—————
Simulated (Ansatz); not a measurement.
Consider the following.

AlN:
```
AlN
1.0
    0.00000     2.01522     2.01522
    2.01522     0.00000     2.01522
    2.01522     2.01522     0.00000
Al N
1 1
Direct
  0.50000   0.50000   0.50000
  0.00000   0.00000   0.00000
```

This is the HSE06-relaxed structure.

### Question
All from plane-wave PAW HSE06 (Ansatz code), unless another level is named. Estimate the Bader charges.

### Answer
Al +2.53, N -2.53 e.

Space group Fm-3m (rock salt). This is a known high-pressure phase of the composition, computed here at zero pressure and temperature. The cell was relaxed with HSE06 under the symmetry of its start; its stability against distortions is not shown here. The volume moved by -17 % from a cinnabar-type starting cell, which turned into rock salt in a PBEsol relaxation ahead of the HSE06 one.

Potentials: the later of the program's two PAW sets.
—————

:: TASK ITEM ::
Quote the listing word for word from its first line through the line in which "Al +2.53, N -2.53 e." appears.

:: RESULT ::
Simulated (Ansatz); not a measurement.
Consider the following.

AlN:
```
AlN
1.0
    0.00000     2.01522     2.01522
    2.01522     0.00000     2.01522
    2.01522     2.01522     0.00000
Al N
1 1
Direct
  0.50000   0.50000   0.50000
  0.00000   0.00000   0.00000
```

This is the HSE06-relaxed structure.

### Question
All from plane-wave PAW HSE06 (Ansatz code), unless another level is named. Estimate the Bader charges.

### Answer
Al +2.53, N -2.53 e.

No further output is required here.